### INFORMATION
Start of Block

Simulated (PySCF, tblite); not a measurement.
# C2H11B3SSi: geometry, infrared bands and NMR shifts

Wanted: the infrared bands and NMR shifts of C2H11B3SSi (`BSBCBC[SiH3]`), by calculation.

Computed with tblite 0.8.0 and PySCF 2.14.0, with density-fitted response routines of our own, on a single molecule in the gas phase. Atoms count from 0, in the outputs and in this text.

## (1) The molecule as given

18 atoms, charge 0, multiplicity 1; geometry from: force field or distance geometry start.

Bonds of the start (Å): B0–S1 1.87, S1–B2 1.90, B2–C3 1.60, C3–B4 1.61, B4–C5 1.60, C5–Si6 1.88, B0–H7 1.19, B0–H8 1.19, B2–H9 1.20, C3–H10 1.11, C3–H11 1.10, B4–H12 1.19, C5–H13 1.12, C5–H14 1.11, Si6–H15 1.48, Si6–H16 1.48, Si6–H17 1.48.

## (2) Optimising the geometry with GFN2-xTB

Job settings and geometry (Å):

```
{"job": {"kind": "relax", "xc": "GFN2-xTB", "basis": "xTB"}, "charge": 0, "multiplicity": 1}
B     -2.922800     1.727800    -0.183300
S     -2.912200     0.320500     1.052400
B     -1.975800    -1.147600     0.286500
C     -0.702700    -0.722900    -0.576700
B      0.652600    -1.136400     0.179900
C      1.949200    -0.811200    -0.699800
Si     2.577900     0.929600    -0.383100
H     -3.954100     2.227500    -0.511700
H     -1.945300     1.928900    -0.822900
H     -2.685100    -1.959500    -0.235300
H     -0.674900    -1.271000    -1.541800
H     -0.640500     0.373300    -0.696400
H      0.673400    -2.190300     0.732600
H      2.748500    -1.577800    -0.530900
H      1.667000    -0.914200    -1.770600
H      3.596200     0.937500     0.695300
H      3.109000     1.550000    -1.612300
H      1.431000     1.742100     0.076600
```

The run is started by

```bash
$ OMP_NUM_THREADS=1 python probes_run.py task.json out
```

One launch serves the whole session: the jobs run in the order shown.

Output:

End of Block

### WORK ORDER
The required output is the exact run of lines from the beginning of the records to the line with "## (1) The molecule as given", that line included.

### WRITTEN ANSWER
Simulated (PySCF, tblite); not a measurement.
# C2H11B3SSi: geometry, infrared bands and NMR shifts

Wanted: the infrared bands and NMR shifts of C2H11B3SSi (`BSBCBC[SiH3]`), by calculation.

Computed with tblite 0.8.0 and PySCF 2.14.0, with density-fitted response routines of our own, on a single molecule in the gas phase. Atoms count from 0, in the outputs and in this text.

## (1) The molecule as given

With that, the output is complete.